Dataset excerpts »
▼

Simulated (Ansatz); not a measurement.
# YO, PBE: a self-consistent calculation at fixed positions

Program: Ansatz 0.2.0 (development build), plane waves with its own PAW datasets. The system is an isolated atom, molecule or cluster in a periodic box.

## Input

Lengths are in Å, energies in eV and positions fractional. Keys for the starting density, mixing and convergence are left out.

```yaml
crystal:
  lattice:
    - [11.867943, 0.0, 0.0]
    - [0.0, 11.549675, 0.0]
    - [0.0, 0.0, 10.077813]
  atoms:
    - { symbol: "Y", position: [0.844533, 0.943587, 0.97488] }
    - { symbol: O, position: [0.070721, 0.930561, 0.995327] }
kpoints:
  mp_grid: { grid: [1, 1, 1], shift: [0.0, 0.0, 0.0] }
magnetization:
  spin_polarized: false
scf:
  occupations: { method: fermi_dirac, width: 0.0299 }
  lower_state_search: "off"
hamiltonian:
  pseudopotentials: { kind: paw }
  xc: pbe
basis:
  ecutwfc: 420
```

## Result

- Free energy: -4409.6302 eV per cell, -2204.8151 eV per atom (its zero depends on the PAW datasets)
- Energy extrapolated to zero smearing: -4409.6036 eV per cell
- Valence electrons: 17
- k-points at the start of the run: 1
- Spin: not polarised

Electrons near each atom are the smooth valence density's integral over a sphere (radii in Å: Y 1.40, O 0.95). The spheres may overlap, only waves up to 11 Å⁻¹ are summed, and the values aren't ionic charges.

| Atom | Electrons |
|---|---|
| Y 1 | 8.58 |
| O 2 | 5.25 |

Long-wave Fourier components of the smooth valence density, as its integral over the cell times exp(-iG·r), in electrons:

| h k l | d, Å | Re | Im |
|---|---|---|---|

▲

Action item »
Starting at the line with "Atom | Electrons |" and ending at the line with "Å | Re | Im |", print each line of the listing above exactly, with no other lines.

Reply »
| Atom | Electrons |
|---|---|
| Y 1 | 8.58 |
| O 2 | 5.25 |

Long-wave Fourier components of the smooth valence density, as its integral over the cell times exp(-iG·r), in electrons:

| h k l | d, Å | Re | Im |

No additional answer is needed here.